REQUIRED ACTION: Your answer is the lines below, exactly, from the one that contains "The first line" through the one that contains "Hardware: 1 CPU thread, shared host.", both included.

⟨

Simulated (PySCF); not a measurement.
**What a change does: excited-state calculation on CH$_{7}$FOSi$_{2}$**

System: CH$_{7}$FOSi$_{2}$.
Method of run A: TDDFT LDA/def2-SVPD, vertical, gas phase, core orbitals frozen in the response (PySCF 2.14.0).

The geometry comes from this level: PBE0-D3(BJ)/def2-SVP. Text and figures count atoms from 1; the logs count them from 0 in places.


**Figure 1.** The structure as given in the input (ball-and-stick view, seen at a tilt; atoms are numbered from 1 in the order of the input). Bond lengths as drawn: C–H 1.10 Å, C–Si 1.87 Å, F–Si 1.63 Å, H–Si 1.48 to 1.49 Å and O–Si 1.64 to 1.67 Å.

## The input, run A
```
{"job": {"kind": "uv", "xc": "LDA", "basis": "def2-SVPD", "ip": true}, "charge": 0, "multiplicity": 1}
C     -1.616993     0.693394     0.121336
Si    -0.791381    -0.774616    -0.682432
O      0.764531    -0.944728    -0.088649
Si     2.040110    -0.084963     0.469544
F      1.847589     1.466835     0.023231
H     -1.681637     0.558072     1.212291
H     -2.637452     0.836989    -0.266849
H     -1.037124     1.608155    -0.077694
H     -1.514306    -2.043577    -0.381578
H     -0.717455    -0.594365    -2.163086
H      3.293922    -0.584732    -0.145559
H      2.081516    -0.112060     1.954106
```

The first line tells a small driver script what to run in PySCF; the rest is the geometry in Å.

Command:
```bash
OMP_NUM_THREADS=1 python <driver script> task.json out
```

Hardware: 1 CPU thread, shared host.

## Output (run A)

⟩

TASK SOLUTION:
The first line tells a small driver script what to run in PySCF; the rest is the geometry in Å.

Command:
```bash
OMP_NUM_THREADS=1 python <driver script> task.json out
```

Hardware: 1 CPU thread, shared host.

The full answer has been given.